> [WORK REQUEST]
Return the lines below exactly, from the first one through the line that has "The pressure is". Leave out everything after it.

-------

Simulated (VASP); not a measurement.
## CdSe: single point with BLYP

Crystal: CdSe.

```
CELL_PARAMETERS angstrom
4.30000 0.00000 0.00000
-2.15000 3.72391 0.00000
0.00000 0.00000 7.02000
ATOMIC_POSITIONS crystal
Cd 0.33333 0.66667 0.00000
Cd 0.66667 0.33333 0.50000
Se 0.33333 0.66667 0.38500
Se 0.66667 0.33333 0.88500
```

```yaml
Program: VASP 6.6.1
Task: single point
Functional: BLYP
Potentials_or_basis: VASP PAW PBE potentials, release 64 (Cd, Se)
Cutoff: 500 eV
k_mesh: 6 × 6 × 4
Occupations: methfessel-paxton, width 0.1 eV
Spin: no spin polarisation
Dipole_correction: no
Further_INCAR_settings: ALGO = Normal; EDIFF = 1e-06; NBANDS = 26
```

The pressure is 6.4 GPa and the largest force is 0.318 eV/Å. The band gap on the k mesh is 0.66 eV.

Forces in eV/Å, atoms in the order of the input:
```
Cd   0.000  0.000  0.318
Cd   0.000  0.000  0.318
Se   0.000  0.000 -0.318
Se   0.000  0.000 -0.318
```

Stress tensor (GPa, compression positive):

-------

> [TASK RESPONSE]
Simulated (VASP); not a measurement.
## CdSe: single point with BLYP

Crystal: CdSe.

```
CELL_PARAMETERS angstrom
4.30000 0.00000 0.00000
-2.15000 3.72391 0.00000
0.00000 0.00000 7.02000
ATOMIC_POSITIONS crystal
Cd 0.33333 0.66667 0.00000
Cd 0.66667 0.33333 0.50000
Se 0.33333 0.66667 0.38500
Se 0.66667 0.33333 0.88500
```

```yaml
Program: VASP 6.6.1
Task: single point
Functional: BLYP
Potentials_or_basis: VASP PAW PBE potentials, release 64 (Cd, Se)
Cutoff: 500 eV
k_mesh: 6 × 6 × 4
Occupations: methfessel-paxton, width 0.1 eV
Spin: no spin polarisation
Dipole_correction: no
Further_INCAR_settings: ALGO = Normal; EDIFF = 1e-06; NBANDS = 26
```

The pressure is 6.4 GPa and the largest force is 0.318 eV/Å. The band gap on the k mesh is 0.66 eV.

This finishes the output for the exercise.